*** Begin section ***

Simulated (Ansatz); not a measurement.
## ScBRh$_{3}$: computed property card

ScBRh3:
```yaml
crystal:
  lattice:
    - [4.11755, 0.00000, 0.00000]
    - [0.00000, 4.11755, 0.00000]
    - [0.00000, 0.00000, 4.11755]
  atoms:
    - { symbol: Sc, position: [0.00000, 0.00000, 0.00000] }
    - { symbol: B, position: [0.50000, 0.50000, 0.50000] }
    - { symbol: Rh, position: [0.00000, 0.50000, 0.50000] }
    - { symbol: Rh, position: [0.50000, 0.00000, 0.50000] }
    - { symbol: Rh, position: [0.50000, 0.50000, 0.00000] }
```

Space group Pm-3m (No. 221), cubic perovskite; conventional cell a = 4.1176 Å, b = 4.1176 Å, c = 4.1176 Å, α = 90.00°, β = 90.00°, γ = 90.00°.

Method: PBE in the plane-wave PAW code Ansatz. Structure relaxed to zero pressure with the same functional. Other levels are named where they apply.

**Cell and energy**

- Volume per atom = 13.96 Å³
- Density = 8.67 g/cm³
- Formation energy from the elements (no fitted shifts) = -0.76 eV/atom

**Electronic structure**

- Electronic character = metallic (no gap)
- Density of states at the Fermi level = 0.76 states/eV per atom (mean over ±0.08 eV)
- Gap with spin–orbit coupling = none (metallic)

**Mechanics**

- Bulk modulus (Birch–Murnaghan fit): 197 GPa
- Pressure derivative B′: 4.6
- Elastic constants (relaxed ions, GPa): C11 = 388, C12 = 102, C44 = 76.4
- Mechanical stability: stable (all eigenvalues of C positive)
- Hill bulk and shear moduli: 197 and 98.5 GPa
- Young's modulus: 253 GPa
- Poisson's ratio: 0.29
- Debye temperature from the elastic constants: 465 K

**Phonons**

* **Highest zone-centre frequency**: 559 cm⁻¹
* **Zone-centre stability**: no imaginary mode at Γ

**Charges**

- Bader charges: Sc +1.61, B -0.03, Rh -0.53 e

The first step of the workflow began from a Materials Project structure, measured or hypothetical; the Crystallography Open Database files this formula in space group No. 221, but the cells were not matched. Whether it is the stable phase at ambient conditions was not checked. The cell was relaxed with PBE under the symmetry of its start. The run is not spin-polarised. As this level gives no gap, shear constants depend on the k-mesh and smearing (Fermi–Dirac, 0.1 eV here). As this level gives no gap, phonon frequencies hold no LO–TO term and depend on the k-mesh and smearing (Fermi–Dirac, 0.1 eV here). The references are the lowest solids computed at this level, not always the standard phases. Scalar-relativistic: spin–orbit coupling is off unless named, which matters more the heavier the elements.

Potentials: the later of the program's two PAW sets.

*** End section ***

* **Assignment**
All that is wanted is the run of lines from the start of the data through the line containing "Space group Pm-3m", copied word for word.

* **Response area**
Simulated (Ansatz); not a measurement.
## ScBRh$_{3}$: computed property card

ScBRh3:
```yaml
crystal:
  lattice:
    - [4.11755, 0.00000, 0.00000]
    - [0.00000, 4.11755, 0.00000]
    - [0.00000, 0.00000, 4.11755]
  atoms:
    - { symbol: Sc, position: [0.00000, 0.00000, 0.00000] }
    - { symbol: B, position: [0.50000, 0.50000, 0.50000] }
    - { symbol: Rh, position: [0.00000, 0.50000, 0.50000] }
    - { symbol: Rh, position: [0.50000, 0.00000, 0.50000] }
    - { symbol: Rh, position: [0.50000, 0.50000, 0.00000] }
```

Space group Pm-3m (No. 221), cubic perovskite; conventional cell a = 4.1176 Å, b = 4.1176 Å, c = 4.1176 Å, α = 90.00°, β = 90.00°, γ = 90.00°.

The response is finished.